Source data:
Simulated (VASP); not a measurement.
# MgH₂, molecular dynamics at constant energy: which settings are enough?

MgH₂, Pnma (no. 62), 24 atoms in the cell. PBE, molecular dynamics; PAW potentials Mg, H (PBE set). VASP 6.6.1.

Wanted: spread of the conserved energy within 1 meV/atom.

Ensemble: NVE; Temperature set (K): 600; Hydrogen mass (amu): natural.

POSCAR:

Work task:
Restate word for word the entries above, starting at the line with "# MgH₂, molecular" and ending at the line with "Ensemble: NVE; Temperature", inclusive, and no others.

Solution:
# MgH₂, molecular dynamics at constant energy: which settings are enough?

MgH₂, Pnma (no. 62), 24 atoms in the cell. PBE, molecular dynamics; PAW potentials Mg, H (PBE set). VASP 6.6.1.

Wanted: spread of the conserved energy within 1 meV/atom.

Ensemble: NVE; Temperature set (K): 600; Hydrogen mass (amu): natural.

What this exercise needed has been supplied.